■ Work item: A verbatim copy of all entries is the expected output.

■ Data listing:
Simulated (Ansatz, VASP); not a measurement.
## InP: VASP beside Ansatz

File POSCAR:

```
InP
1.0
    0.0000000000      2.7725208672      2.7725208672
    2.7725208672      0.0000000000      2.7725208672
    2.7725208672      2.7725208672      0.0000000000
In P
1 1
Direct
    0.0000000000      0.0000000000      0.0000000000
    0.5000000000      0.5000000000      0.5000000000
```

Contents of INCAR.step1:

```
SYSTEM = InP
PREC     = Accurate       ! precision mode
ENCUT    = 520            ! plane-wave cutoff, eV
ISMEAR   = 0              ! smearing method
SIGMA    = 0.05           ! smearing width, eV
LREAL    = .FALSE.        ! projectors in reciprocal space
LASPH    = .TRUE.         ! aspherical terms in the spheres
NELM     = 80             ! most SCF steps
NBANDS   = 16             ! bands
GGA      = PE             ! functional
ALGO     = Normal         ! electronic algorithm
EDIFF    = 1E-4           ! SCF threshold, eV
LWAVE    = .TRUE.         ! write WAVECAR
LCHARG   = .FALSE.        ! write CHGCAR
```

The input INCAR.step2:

■ Written answer:
Simulated (Ansatz, VASP); not a measurement.
## InP: VASP beside Ansatz

File POSCAR:

```
InP
1.0
    0.0000000000      2.7725208672      2.7725208672
    2.7725208672      0.0000000000      2.7725208672
    2.7725208672      2.7725208672      0.0000000000
In P
1 1
Direct
    0.0000000000      0.0000000000      0.0000000000
    0.5000000000      0.5000000000      0.5000000000
```

Contents of INCAR.step1:

```
SYSTEM = InP
PREC     = Accurate       ! precision mode
ENCUT    = 520            ! plane-wave cutoff, eV
ISMEAR   = 0              ! smearing method
SIGMA    = 0.05           ! smearing width, eV
LREAL    = .FALSE.        ! projectors in reciprocal space
LASPH    = .TRUE.         ! aspherical terms in the spheres
NELM     = 80             ! most SCF steps
NBANDS   = 16             ! bands
GGA      = PE             ! functional
ALGO     = Normal         ! electronic algorithm
EDIFF    = 1E-4           ! SCF threshold, eV
LWAVE    = .TRUE.         ! write WAVECAR
LCHARG   = .FALSE.        ! write CHGCAR
```

The input INCAR.step2:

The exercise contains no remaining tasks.